### Work order
Write out the full listing again, exactly as it stands.

=======

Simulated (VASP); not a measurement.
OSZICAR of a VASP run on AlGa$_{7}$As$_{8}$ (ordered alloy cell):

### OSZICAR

=======

### Answer box
Simulated (VASP); not a measurement.
OSZICAR of a VASP run on AlGa$_{7}$As$_{8}$ (ordered alloy cell):

### OSZICAR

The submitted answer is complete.